MATERIAL SHOWN —
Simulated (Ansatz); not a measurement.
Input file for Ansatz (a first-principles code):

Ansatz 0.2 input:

WORK TASK — Repeat the records above exactly as they appear.

SOLUTION —
Simulated (Ansatz); not a measurement.
Input file for Ansatz (a first-principles code):

Ansatz 0.2 input:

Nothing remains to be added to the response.